*ACTION ITEM*
Below are records; transcribe each one exactly.

# # # # # # #
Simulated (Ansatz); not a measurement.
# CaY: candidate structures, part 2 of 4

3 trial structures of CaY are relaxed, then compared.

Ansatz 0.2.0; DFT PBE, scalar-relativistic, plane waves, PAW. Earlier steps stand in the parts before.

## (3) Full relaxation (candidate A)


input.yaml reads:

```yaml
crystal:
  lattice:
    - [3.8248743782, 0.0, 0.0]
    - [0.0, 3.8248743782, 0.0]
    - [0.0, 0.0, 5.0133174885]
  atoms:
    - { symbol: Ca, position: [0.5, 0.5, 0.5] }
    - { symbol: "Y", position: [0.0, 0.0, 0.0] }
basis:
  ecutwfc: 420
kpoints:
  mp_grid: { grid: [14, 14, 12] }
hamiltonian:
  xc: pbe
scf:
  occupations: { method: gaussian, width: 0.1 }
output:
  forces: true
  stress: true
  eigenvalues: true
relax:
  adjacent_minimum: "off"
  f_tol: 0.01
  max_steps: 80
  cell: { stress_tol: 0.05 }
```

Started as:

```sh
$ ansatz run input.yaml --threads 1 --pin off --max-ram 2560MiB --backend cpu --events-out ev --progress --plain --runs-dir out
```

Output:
# # # # # # #

*EXERCISE ANSWER*
Simulated (Ansatz); not a measurement.
# CaY: candidate structures, part 2 of 4

3 trial structures of CaY are relaxed, then compared.

Ansatz 0.2.0; DFT PBE, scalar-relativistic, plane waves, PAW. Earlier steps stand in the parts before.

## (3) Full relaxation (candidate A)


input.yaml reads:

```yaml
crystal:
  lattice:
    - [3.8248743782, 0.0, 0.0]
    - [0.0, 3.8248743782, 0.0]
    - [0.0, 0.0, 5.0133174885]
  atoms:
    - { symbol: Ca, position: [0.5, 0.5, 0.5] }
    - { symbol: "Y", position: [0.0, 0.0, 0.0] }
basis:
  ecutwfc: 420
kpoints:
  mp_grid: { grid: [14, 14, 12] }
hamiltonian:
  xc: pbe
scf:
  occupations: { method: gaussian, width: 0.1 }
output:
  forces: true
  stress: true
  eigenvalues: true
relax:
  adjacent_minimum: "off"
  f_tol: 0.01
  max_steps: 80
  cell: { stress_tol: 0.05 }
```

Started as:

```sh
$ ansatz run input.yaml --threads 1 --pin off --max-ram 2560MiB --backend cpu --events-out ev --progress --plain --runs-dir out
```

Output:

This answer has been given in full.